WORK ORDER - What you write should be an exact copy of the material, from its first line through the line containing "4.80 | -0.1 | -27 |".

GIVEN INFORMATION section start

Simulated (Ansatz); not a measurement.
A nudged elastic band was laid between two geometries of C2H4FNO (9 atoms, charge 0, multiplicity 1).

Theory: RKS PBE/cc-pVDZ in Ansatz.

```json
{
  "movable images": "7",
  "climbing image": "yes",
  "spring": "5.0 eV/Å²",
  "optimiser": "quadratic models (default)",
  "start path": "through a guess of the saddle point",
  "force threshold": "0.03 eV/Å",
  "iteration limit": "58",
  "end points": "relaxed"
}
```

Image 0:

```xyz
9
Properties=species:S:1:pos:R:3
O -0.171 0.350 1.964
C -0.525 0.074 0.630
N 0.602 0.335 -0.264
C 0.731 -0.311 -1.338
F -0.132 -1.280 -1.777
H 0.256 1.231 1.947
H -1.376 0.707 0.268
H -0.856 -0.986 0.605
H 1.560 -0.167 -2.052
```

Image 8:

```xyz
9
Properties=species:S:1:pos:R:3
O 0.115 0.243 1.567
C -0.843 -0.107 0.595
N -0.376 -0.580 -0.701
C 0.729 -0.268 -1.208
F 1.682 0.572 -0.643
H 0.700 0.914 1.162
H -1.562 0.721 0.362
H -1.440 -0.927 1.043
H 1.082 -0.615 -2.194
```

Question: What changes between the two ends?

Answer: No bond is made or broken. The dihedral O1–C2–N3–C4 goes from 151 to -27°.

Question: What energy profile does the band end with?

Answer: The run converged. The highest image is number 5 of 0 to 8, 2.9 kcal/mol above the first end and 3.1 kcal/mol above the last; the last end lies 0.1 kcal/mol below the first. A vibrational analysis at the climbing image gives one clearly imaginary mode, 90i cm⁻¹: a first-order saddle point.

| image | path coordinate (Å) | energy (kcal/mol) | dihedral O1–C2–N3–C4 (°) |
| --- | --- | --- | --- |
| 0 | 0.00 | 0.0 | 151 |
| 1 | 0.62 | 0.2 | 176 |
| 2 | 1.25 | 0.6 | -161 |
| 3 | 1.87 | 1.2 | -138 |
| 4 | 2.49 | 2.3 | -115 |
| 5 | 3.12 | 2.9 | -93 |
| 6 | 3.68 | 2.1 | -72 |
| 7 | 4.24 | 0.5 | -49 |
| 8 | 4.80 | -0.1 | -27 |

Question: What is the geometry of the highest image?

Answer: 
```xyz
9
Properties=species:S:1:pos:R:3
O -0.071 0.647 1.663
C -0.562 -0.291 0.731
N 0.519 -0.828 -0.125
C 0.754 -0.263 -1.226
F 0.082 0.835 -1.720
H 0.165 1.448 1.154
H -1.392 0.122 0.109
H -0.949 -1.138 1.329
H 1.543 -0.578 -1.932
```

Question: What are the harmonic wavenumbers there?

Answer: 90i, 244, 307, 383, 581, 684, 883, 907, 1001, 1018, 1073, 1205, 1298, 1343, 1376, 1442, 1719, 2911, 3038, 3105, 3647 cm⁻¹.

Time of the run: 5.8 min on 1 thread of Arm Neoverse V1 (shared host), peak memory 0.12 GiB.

GIVEN INFORMATION section end

ANSWER AREA -
Simulated (Ansatz); not a measurement.
A nudged elastic band was laid between two geometries of C2H4FNO (9 atoms, charge 0, multiplicity 1).

Theory: RKS PBE/cc-pVDZ in Ansatz.

```json
{
  "movable images": "7",
  "climbing image": "yes",
  "spring": "5.0 eV/Å²",
  "optimiser": "quadratic models (default)",
  "start path": "through a guess of the saddle point",
  "force threshold": "0.03 eV/Å",
  "iteration limit": "58",
  "end points": "relaxed"
}
```

Image 0:

```xyz
9
Properties=species:S:1:pos:R:3
O -0.171 0.350 1.964
C -0.525 0.074 0.630
N 0.602 0.335 -0.264
C 0.731 -0.311 -1.338
F -0.132 -1.280 -1.777
H 0.256 1.231 1.947
H -1.376 0.707 0.268
H -0.856 -0.986 0.605
H 1.560 -0.167 -2.052
```

Image 8:

```xyz
9
Properties=species:S:1:pos:R:3
O 0.115 0.243 1.567
C -0.843 -0.107 0.595
N -0.376 -0.580 -0.701
C 0.729 -0.268 -1.208
F 1.682 0.572 -0.643
H 0.700 0.914 1.162
H -1.562 0.721 0.362
H -1.440 -0.927 1.043
H 1.082 -0.615 -2.194
```

Question: What changes between the two ends?

Answer: No bond is made or broken. The dihedral O1–C2–N3–C4 goes from 151 to -27°.

Question: What energy profile does the band end with?

Answer: The run converged. The highest image is number 5 of 0 to 8, 2.9 kcal/mol above the first end and 3.1 kcal/mol above the last; the last end lies 0.1 kcal/mol below the first. A vibrational analysis at the climbing image gives one clearly imaginary mode, 90i cm⁻¹: a first-order saddle point.

| image | path coordinate (Å) | energy (kcal/mol) | dihedral O1–C2–N3–C4 (°) |
| --- | --- | --- | --- |
| 0 | 0.00 | 0.0 | 151 |
| 1 | 0.62 | 0.2 | 176 |
| 2 | 1.25 | 0.6 | -161 |
| 3 | 1.87 | 1.2 | -138 |
| 4 | 2.49 | 2.3 | -115 |
| 5 | 3.12 | 2.9 | -93 |
| 6 | 3.68 | 2.1 | -72 |
| 7 | 4.24 | 0.5 | -49 |
| 8 | 4.80 | -0.1 | -27 |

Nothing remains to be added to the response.